» WORK REQUEST
Transcribe the data below verbatim from the line with "With LDA in" to the line with "The first step". Include both of those lines.

• • • • • • •

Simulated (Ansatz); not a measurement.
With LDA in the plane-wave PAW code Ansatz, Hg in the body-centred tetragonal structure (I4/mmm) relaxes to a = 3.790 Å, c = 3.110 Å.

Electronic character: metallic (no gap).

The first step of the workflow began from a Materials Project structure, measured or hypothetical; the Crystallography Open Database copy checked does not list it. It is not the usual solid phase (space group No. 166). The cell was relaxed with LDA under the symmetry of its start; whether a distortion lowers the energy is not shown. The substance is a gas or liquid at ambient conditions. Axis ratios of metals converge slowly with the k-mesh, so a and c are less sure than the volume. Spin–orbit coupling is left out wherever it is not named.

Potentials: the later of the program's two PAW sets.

• • • • • • •

» SOLUTION
With LDA in the plane-wave PAW code Ansatz, Hg in the body-centred tetragonal structure (I4/mmm) relaxes to a = 3.790 Å, c = 3.110 Å.

Electronic character: metallic (no gap).

The first step of the workflow began from a Materials Project structure, measured or hypothetical; the Crystallography Open Database copy checked does not list it. It is not the usual solid phase (space group No. 166). The cell was relaxed with LDA under the symmetry of its start; whether a distortion lowers the energy is not shown. The substance is a gas or liquid at ambient conditions. Axis ratios of metals converge slowly with the k-mesh, so a and c are less sure than the volume. Spin–orbit coupling is left out wherever it is not named.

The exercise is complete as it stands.